Work request:
Repeat every entry below exactly.

Material shown:
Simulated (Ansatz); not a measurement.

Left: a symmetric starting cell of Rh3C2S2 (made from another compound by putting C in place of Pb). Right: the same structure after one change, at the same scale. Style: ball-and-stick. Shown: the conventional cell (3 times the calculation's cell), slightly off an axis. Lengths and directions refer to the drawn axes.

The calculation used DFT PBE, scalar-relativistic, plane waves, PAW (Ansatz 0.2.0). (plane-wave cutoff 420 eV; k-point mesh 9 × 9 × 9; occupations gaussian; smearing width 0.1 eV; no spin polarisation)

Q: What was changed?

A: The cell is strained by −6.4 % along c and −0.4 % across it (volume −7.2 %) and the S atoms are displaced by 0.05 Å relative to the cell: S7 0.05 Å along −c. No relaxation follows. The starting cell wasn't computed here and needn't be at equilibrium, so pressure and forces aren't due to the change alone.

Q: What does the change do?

Written answer:
Simulated (Ansatz); not a measurement.

Left: a symmetric starting cell of Rh3C2S2 (made from another compound by putting C in place of Pb). Right: the same structure after one change, at the same scale. Style: ball-and-stick. Shown: the conventional cell (3 times the calculation's cell), slightly off an axis. Lengths and directions refer to the drawn axes.

The calculation used DFT PBE, scalar-relativistic, plane waves, PAW (Ansatz 0.2.0). (plane-wave cutoff 420 eV; k-point mesh 9 × 9 × 9; occupations gaussian; smearing width 0.1 eV; no spin polarisation)

Q: What was changed?

A: The cell is strained by −6.4 % along c and −0.4 % across it (volume −7.2 %) and the S atoms are displaced by 0.05 Å relative to the cell: S7 0.05 Å along −c. No relaxation follows. The starting cell wasn't computed here and needn't be at equilibrium, so pressure and forces aren't due to the change alone.

Q: What does the change do?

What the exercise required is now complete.